★ ★ ★ ★

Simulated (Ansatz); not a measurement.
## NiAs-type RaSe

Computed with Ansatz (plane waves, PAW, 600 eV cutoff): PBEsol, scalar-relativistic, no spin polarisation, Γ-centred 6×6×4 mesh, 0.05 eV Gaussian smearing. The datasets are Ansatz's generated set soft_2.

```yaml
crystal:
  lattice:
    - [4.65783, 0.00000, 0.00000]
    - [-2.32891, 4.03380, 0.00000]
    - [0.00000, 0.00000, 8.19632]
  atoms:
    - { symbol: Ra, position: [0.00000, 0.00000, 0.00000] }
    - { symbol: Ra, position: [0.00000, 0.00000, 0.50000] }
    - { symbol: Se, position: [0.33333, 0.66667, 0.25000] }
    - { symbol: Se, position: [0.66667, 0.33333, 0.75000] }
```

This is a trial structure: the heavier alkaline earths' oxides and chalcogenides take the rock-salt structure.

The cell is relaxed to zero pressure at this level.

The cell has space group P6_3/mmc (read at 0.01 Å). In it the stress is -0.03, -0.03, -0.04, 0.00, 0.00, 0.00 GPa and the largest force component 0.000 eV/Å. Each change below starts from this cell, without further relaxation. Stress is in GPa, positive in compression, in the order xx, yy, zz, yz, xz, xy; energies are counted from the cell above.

★ ★ ★ ★

▸ Work task: Your answer should be the exact lines above from the one with "This is a trial" through the one with "The cell is", both included, and nothing besides.

▸ Answer section:
This is a trial structure: the heavier alkaline earths' oxides and chalcogenides take the rock-salt structure.

The cell is relaxed to zero pressure at this level.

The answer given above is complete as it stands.